- **Extracted information**:
BEGIN
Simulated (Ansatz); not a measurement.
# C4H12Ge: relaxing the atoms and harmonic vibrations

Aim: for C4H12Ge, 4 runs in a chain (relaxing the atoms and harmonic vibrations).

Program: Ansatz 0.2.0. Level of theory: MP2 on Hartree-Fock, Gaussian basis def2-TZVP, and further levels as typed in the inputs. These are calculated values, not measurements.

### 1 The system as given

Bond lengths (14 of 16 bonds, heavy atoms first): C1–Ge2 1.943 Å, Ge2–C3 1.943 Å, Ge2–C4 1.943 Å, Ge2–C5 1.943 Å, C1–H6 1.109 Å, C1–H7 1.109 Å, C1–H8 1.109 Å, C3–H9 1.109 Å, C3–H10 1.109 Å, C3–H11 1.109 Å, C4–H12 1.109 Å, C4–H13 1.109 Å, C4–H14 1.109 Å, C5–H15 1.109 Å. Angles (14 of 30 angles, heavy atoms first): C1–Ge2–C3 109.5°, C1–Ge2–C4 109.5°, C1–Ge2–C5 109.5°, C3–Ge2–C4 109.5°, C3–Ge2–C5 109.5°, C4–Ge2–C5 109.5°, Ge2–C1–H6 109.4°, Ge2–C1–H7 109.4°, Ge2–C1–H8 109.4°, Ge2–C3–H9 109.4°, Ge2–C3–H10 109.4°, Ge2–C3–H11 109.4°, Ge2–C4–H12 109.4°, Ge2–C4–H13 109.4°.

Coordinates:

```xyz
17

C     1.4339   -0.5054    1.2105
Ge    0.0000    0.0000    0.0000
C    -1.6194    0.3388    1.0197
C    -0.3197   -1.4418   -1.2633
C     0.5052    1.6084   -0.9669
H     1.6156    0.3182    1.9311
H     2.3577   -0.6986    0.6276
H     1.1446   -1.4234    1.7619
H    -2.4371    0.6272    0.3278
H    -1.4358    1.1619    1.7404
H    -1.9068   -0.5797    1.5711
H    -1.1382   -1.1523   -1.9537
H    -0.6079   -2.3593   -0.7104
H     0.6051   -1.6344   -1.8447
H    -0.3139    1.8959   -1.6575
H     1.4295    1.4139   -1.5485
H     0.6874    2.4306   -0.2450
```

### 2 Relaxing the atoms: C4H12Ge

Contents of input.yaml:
END

- **Action item**: Reproduce the lines above, beginning at the line with "### 1 The system as given" and stopping after the line with "Bond lengths (14", exactly as they are.

- **Task answer**:
### 1 The system as given

Bond lengths (14 of 16 bonds, heavy atoms first): C1–Ge2 1.943 Å, Ge2–C3 1.943 Å, Ge2–C4 1.943 Å, Ge2–C5 1.943 Å, C1–H6 1.109 Å, C1–H7 1.109 Å, C1–H8 1.109 Å, C3–H9 1.109 Å, C3–H10 1.109 Å, C3–H11 1.109 Å, C4–H12 1.109 Å, C4–H13 1.109 Å, C4–H14 1.109 Å, C5–H15 1.109 Å. Angles (14 of 30 angles, heavy atoms first): C1–Ge2–C3 109.5°, C1–Ge2–C4 109.5°, C1–Ge2–C5 109.5°, C3–Ge2–C4 109.5°, C3–Ge2–C5 109.5°, C4–Ge2–C5 109.5°, Ge2–C1–H6 109.4°, Ge2–C1–H7 109.4°, Ge2–C1–H8 109.4°, Ge2–C3–H9 109.4°, Ge2–C3–H10 109.4°, Ge2–C3–H11 109.4°, Ge2–C4–H12 109.4°, Ge2–C4–H13 109.4°.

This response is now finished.